▶ [Stored data]
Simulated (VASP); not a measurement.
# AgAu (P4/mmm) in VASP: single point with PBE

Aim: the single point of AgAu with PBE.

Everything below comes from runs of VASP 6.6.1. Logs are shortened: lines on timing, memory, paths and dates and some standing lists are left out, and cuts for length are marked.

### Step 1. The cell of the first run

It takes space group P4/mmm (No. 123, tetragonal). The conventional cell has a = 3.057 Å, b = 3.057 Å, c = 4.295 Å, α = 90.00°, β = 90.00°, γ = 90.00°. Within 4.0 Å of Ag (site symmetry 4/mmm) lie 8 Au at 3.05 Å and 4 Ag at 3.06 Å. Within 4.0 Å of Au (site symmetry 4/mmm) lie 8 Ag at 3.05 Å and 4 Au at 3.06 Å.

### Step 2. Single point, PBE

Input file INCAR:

▶ [Task item]
Please output only the lines from the first line of the entries through the line with "### Step 2. Single point, PBE", both included, exactly as written.

▶ [Answer section]
Simulated (VASP); not a measurement.
# AgAu (P4/mmm) in VASP: single point with PBE

Aim: the single point of AgAu with PBE.

Everything below comes from runs of VASP 6.6.1. Logs are shortened: lines on timing, memory, paths and dates and some standing lists are left out, and cuts for length are marked.

### Step 1. The cell of the first run

It takes space group P4/mmm (No. 123, tetragonal). The conventional cell has a = 3.057 Å, b = 3.057 Å, c = 4.295 Å, α = 90.00°, β = 90.00°, γ = 90.00°. Within 4.0 Å of Ag (site symmetry 4/mmm) lie 8 Au at 3.05 Å and 4 Ag at 3.06 Å. Within 4.0 Å of Au (site symmetry 4/mmm) lie 8 Ag at 3.05 Å and 4 Au at 3.06 Å.

### Step 2. Single point, PBE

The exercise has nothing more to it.